* _Requirement_:
Each record is to be repeated exactly as it stands below.

▽
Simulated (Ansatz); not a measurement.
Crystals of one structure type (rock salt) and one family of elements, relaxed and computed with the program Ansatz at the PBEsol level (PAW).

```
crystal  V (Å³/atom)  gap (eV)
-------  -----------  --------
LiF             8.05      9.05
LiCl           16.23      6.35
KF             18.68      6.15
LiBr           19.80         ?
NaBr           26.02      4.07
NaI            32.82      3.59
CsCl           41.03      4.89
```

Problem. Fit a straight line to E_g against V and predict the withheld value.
△

* _Answer area_:
Simulated (Ansatz); not a measurement.
Crystals of one structure type (rock salt) and one family of elements, relaxed and computed with the program Ansatz at the PBEsol level (PAW).

```
crystal  V (Å³/atom)  gap (eV)
-------  -----------  --------
LiF             8.05      9.05
LiCl           16.23      6.35
KF             18.68      6.15
LiBr           19.80         ?
NaBr           26.02      4.07
NaI            32.82      3.59
CsCl           41.03      4.89
```

Problem. Fit a straight line to E_g against V and predict the withheld value.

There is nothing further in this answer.